Work order: Every line below between the one holding "# A short convergence" and the one holding "Base method: PBEsol, GPW, DZVP-MOLOPT-SR-GTH", inclusive, should be copied exactly, and no other line.

BEGIN

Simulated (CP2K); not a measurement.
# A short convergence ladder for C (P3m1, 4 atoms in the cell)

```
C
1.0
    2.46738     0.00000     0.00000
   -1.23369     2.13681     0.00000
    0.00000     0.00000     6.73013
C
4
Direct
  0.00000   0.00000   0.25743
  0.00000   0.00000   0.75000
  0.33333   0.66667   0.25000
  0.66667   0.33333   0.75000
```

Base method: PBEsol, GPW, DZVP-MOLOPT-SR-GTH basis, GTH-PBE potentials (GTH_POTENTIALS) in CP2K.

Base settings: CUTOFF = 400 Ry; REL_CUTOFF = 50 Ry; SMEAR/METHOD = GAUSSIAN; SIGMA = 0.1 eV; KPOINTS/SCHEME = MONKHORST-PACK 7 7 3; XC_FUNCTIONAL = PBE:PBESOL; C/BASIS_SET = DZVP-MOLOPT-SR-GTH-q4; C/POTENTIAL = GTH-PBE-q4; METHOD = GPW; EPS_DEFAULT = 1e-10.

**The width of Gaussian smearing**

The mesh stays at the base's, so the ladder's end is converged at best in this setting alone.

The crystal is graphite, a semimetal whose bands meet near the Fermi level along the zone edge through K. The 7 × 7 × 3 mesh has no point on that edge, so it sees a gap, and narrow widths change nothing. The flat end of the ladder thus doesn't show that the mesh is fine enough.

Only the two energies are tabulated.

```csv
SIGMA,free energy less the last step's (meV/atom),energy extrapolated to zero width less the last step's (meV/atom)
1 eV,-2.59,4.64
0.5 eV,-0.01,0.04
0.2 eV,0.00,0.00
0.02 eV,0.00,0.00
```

END

Response:
# A short convergence ladder for C (P3m1, 4 atoms in the cell)

```
C
1.0
    2.46738     0.00000     0.00000
   -1.23369     2.13681     0.00000
    0.00000     0.00000     6.73013
C
4
Direct
  0.00000   0.00000   0.25743
  0.00000   0.00000   0.75000
  0.33333   0.66667   0.25000
  0.66667   0.33333   0.75000
```

Base method: PBEsol, GPW, DZVP-MOLOPT-SR-GTH basis, GTH-PBE potentials (GTH_POTENTIALS) in CP2K.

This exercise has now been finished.